+ + +

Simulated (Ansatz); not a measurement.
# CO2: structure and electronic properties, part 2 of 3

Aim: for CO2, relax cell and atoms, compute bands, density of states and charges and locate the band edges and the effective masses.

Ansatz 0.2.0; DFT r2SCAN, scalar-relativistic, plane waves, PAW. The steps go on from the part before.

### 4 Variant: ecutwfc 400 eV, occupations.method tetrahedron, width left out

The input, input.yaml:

+ + +

[ACTION ITEM] What are the lines above, starting at the one with "# CO2: structure" and ending at the one with "Ansatz 0.2.0; DFT"? Give them again exactly, and only them.

[ANSWER SPACE]
# CO2: structure and electronic properties, part 2 of 3

Aim: for CO2, relax cell and atoms, compute bands, density of states and charges and locate the band edges and the effective masses.

Ansatz 0.2.0; DFT r2SCAN, scalar-relativistic, plane waves, PAW. The steps go on from the part before.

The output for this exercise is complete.